§ **Assignment**
In the entries below, find the line with "The input file" and the line with "The smearing width". Print those two and everything between them exactly, and nothing else.

§ **Source information**
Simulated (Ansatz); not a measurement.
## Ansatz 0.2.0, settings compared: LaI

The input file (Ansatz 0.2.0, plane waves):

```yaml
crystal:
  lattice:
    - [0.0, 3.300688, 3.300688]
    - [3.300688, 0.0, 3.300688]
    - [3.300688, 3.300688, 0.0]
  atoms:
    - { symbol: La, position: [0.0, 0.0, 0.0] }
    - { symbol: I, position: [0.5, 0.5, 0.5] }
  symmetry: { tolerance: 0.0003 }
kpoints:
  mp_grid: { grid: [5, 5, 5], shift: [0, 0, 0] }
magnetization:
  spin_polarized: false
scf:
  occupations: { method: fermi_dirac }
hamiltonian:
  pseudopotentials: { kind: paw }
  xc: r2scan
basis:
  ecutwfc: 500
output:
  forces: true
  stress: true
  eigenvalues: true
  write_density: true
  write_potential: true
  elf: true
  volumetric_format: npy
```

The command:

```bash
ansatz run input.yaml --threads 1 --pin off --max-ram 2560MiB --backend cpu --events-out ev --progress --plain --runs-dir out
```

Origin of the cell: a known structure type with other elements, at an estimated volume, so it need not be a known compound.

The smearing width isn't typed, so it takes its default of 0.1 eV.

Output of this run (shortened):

§ **Response**
The input file (Ansatz 0.2.0, plane waves):

```yaml
crystal:
  lattice:
    - [0.0, 3.300688, 3.300688]
    - [3.300688, 0.0, 3.300688]
    - [3.300688, 3.300688, 0.0]
  atoms:
    - { symbol: La, position: [0.0, 0.0, 0.0] }
    - { symbol: I, position: [0.5, 0.5, 0.5] }
  symmetry: { tolerance: 0.0003 }
kpoints:
  mp_grid: { grid: [5, 5, 5], shift: [0, 0, 0] }
magnetization:
  spin_polarized: false
scf:
  occupations: { method: fermi_dirac }
hamiltonian:
  pseudopotentials: { kind: paw }
  xc: r2scan
basis:
  ecutwfc: 500
output:
  forces: true
  stress: true
  eigenvalues: true
  write_density: true
  write_potential: true
  elf: true
  volumetric_format: npy
```

The command:

```bash
ansatz run input.yaml --threads 1 --pin off --max-ram 2560MiB --backend cpu --events-out ev --progress --plain --runs-dir out
```

Origin of the cell: a known structure type with other elements, at an estimated volume, so it need not be a known compound.

The smearing width isn't typed, so it takes its default of 0.1 eV.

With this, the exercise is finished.